• [Work task] Your response should be the complete set of records, reproduced exactly.

Record set section start
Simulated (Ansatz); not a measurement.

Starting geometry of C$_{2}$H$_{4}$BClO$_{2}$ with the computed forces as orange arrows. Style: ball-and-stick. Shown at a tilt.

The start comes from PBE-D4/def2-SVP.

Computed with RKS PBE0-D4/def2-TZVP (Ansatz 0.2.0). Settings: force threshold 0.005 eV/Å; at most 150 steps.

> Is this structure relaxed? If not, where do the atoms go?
Record set section end

• [Task solution]
Simulated (Ansatz); not a measurement.

Starting geometry of C$_{2}$H$_{4}$BClO$_{2}$ with the computed forces as orange arrows. Style: ball-and-stick. Shown at a tilt.

The start comes from PBE-D4/def2-SVP.

Computed with RKS PBE0-D4/def2-TZVP (Ansatz 0.2.0). Settings: force threshold 0.005 eV/Å; at most 150 steps.

> Is this structure relaxed? If not, where do the atoms go?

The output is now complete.